— Assigned task —
Go to the line containing "Na₃F₂. The cell" in the records below and print it and every following line exactly, on through the line containing "The contacts within", then stop.

_____

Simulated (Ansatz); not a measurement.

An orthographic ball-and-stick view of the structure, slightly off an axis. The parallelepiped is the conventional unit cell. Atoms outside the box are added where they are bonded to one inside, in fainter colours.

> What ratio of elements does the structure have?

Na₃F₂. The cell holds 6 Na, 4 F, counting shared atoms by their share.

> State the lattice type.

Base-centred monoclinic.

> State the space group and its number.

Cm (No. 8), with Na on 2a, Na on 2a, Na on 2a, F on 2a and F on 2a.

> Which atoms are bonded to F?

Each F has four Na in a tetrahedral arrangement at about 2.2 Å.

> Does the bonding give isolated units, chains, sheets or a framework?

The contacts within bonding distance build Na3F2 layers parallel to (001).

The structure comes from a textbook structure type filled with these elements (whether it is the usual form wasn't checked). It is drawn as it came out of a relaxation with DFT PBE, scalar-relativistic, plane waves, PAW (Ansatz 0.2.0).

_____

— Problem solution —
Na₃F₂. The cell holds 6 Na, 4 F, counting shared atoms by their share.

> State the lattice type.

Base-centred monoclinic.

> State the space group and its number.

Cm (No. 8), with Na on 2a, Na on 2a, Na on 2a, F on 2a and F on 2a.

> Which atoms are bonded to F?

Each F has four Na in a tetrahedral arrangement at about 2.2 Å.

> Does the bonding give isolated units, chains, sheets or a framework?

The contacts within bonding distance build Na3F2 layers parallel to (001).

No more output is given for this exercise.